**ASSIGNED TASK:** The expected output is every entry, copied exactly.

════════════════

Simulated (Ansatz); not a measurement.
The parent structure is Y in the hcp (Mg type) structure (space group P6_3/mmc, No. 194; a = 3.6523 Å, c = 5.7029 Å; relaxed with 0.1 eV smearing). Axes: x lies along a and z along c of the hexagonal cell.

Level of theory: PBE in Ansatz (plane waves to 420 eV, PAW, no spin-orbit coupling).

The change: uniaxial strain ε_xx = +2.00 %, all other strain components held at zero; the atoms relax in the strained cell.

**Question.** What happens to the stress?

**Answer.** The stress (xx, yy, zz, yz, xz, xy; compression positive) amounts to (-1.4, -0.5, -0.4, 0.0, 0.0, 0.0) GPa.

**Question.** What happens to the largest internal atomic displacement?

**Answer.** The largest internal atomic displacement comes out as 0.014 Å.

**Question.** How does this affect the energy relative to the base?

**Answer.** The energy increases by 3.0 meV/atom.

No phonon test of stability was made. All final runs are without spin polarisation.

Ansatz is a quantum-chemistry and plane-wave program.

════════════════

**WRITTEN ANSWER:**
Simulated (Ansatz); not a measurement.
The parent structure is Y in the hcp (Mg type) structure (space group P6_3/mmc, No. 194; a = 3.6523 Å, c = 5.7029 Å; relaxed with 0.1 eV smearing). Axes: x lies along a and z along c of the hexagonal cell.

Level of theory: PBE in Ansatz (plane waves to 420 eV, PAW, no spin-orbit coupling).

The change: uniaxial strain ε_xx = +2.00 %, all other strain components held at zero; the atoms relax in the strained cell.

**Question.** What happens to the stress?

**Answer.** The stress (xx, yy, zz, yz, xz, xy; compression positive) amounts to (-1.4, -0.5, -0.4, 0.0, 0.0, 0.0) GPa.

**Question.** What happens to the largest internal atomic displacement?

**Answer.** The largest internal atomic displacement comes out as 0.014 Å.

**Question.** How does this affect the energy relative to the base?

**Answer.** The energy increases by 3.0 meV/atom.

No phonon test of stability was made. All final runs are without spin polarisation.

Ansatz is a quantum-chemistry and plane-wave program.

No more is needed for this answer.